Exercise: Whatever the records below say, write them all out exactly.

Data extracts:
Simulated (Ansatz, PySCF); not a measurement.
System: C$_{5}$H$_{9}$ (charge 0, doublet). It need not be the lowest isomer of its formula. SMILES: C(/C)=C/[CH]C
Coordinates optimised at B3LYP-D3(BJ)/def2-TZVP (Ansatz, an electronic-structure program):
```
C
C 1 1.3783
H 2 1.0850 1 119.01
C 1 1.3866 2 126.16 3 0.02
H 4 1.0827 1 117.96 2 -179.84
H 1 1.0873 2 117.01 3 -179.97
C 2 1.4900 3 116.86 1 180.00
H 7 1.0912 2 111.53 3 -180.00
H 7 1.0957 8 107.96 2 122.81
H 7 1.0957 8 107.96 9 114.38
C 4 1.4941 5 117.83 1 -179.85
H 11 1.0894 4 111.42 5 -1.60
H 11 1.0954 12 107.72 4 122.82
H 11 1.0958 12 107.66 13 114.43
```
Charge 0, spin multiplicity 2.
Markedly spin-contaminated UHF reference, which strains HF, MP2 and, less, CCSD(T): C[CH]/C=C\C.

Written answer:
Simulated (Ansatz, PySCF); not a measurement.
System: C$_{5}$H$_{9}$ (charge 0, doublet). It need not be the lowest isomer of its formula. SMILES: C(/C)=C/[CH]C
Coordinates optimised at B3LYP-D3(BJ)/def2-TZVP (Ansatz, an electronic-structure program):
```
C
C 1 1.3783
H 2 1.0850 1 119.01
C 1 1.3866 2 126.16 3 0.02
H 4 1.0827 1 117.96 2 -179.84
H 1 1.0873 2 117.01 3 -179.97
C 2 1.4900 3 116.86 1 180.00
H 7 1.0912 2 111.53 3 -180.00
H 7 1.0957 8 107.96 2 122.81
H 7 1.0957 8 107.96 9 114.38
C 4 1.4941 5 117.83 1 -179.85
H 11 1.0894 4 111.42 5 -1.60
H 11 1.0954 12 107.72 4 122.82
H 11 1.0958 12 107.66 13 114.43
```
Charge 0, spin multiplicity 2.
Markedly spin-contaminated UHF reference, which strains HF, MP2 and, less, CCSD(T): C[CH]/C=C\C.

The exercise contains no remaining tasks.